■ **Exercise**: Write out exactly the lines from the start of the entries through the one that contains "BaF₂: from a starting cell to a relaxed one", including both.

+++ Supplied material +++

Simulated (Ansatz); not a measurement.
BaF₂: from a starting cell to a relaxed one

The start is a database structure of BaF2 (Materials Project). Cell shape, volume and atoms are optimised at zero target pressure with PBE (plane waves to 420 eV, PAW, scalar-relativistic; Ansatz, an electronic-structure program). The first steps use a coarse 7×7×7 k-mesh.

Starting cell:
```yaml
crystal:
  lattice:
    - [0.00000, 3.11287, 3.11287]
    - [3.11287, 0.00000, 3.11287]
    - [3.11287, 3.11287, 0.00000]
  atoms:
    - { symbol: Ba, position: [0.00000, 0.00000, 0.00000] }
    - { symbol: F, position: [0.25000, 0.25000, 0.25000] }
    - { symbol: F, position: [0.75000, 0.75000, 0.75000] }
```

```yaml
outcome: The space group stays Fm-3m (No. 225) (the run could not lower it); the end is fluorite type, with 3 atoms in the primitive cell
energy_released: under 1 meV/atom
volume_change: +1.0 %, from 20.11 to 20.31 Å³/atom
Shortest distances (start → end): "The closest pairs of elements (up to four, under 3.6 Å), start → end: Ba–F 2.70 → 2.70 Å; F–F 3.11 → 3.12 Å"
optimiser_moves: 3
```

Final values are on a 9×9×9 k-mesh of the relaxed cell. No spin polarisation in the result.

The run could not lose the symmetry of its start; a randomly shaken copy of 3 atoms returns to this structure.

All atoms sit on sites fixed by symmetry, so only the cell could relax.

+++

■ **Task response**:
Simulated (Ansatz); not a measurement.
BaF₂: from a starting cell to a relaxed one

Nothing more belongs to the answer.